Each entry should be written out again exactly, so that nothing is lost.

============

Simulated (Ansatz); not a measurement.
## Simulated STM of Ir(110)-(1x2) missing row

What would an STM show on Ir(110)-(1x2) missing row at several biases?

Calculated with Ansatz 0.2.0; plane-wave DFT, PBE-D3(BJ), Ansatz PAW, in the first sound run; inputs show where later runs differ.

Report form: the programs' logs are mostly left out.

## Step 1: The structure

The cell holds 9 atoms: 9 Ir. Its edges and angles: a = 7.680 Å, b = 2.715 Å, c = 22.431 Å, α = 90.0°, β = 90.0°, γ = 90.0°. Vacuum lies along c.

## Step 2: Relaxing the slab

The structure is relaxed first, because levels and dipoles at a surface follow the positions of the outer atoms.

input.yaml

============

- Task solution -
Simulated (Ansatz); not a measurement.
## Simulated STM of Ir(110)-(1x2) missing row

What would an STM show on Ir(110)-(1x2) missing row at several biases?

Calculated with Ansatz 0.2.0; plane-wave DFT, PBE-D3(BJ), Ansatz PAW, in the first sound run; inputs show where later runs differ.

Report form: the programs' logs are mostly left out.

## Step 1: The structure

The cell holds 9 atoms: 9 Ir. Its edges and angles: a = 7.680 Å, b = 2.715 Å, c = 22.431 Å, α = 90.0°, β = 90.0°, γ = 90.0°. Vacuum lies along c.

## Step 2: Relaxing the slab

The structure is relaxed first, because levels and dipoles at a surface follow the positions of the outer atoms.

input.yaml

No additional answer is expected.